→ ASSIGNED TASK
Transcribe exactly the lines that fall between the one holding "How does AcSb" and the one holding "This cell comes", inclusive, from the entries below.

→ DATASET EXTRACT
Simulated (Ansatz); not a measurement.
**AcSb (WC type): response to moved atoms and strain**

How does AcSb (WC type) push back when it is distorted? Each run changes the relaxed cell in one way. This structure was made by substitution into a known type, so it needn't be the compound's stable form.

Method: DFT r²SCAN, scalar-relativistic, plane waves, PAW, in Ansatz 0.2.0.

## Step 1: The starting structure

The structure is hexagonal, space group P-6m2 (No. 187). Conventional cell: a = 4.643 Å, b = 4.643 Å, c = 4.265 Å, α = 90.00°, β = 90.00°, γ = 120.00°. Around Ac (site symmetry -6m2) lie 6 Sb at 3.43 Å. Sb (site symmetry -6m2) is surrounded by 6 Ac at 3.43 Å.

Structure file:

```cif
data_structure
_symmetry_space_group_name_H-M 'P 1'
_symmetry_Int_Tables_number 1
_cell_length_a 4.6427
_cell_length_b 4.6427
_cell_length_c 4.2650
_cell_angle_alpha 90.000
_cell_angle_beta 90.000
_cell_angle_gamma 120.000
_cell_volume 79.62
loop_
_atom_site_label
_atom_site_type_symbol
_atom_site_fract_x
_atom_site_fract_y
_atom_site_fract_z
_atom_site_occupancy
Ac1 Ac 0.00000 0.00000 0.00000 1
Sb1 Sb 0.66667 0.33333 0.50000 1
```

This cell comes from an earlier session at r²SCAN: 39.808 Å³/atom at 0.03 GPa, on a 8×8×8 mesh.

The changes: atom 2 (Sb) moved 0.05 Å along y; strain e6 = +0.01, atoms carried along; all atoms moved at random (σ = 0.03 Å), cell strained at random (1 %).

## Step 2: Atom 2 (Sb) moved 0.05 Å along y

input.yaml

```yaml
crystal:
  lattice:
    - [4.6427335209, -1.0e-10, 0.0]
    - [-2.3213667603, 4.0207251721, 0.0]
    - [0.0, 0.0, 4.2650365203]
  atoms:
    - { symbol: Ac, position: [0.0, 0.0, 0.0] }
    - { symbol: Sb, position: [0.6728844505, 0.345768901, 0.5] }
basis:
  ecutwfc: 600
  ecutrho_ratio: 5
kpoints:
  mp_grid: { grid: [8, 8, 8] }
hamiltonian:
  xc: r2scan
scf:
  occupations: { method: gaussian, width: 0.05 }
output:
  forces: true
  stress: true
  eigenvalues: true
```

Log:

→ EXERCISE RESULT
How does AcSb (WC type) push back when it is distorted? Each run changes the relaxed cell in one way. This structure was made by substitution into a known type, so it needn't be the compound's stable form.

Method: DFT r²SCAN, scalar-relativistic, plane waves, PAW, in Ansatz 0.2.0.

## Step 1: The starting structure

The structure is hexagonal, space group P-6m2 (No. 187). Conventional cell: a = 4.643 Å, b = 4.643 Å, c = 4.265 Å, α = 90.00°, β = 90.00°, γ = 120.00°. Around Ac (site symmetry -6m2) lie 6 Sb at 3.43 Å. Sb (site symmetry -6m2) is surrounded by 6 Ac at 3.43 Å.

Structure file:

```cif
data_structure
_symmetry_space_group_name_H-M 'P 1'
_symmetry_Int_Tables_number 1
_cell_length_a 4.6427
_cell_length_b 4.6427
_cell_length_c 4.2650
_cell_angle_alpha 90.000
_cell_angle_beta 90.000
_cell_angle_gamma 120.000
_cell_volume 79.62
loop_
_atom_site_label
_atom_site_type_symbol
_atom_site_fract_x
_atom_site_fract_y
_atom_site_fract_z
_atom_site_occupancy
Ac1 Ac 0.00000 0.00000 0.00000 1
Sb1 Sb 0.66667 0.33333 0.50000 1
```

This cell comes from an earlier session at r²SCAN: 39.808 Å³/atom at 0.03 GPa, on a 8×8×8 mesh.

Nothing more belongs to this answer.